» **Entries provided**
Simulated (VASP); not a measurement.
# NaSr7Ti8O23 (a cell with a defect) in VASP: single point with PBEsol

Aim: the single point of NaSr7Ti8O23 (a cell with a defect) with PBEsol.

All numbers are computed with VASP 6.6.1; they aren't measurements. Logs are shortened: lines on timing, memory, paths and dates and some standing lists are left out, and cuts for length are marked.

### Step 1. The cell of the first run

» **Task item**
Output the records once more, exactly as they stand.

» **Expected answer**
Simulated (VASP); not a measurement.
# NaSr7Ti8O23 (a cell with a defect) in VASP: single point with PBEsol

Aim: the single point of NaSr7Ti8O23 (a cell with a defect) with PBEsol.

All numbers are computed with VASP 6.6.1; they aren't measurements. Logs are shortened: lines on timing, memory, paths and dates and some standing lists are left out, and cuts for length are marked.

### Step 1. The cell of the first run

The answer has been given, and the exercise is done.